######

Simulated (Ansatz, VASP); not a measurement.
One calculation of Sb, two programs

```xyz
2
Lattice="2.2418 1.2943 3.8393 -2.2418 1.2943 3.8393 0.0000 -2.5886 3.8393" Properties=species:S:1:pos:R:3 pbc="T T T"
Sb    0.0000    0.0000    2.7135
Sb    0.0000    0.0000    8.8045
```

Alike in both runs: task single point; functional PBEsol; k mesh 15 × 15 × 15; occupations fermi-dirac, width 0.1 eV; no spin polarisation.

######

Retype each of the preceding records exactly as printed.

Simulated (Ansatz, VASP); not a measurement.
One calculation of Sb, two programs

```xyz
2
Lattice="2.2418 1.2943 3.8393 -2.2418 1.2943 3.8393 0.0000 -2.5886 3.8393" Properties=species:S:1:pos:R:3 pbc="T T T"
Sb    0.0000    0.0000    2.7135
Sb    0.0000    0.0000    8.8045
```

Alike in both runs: task single point; functional PBEsol; k mesh 15 × 15 × 15; occupations fermi-dirac, width 0.1 eV; no spin polarisation.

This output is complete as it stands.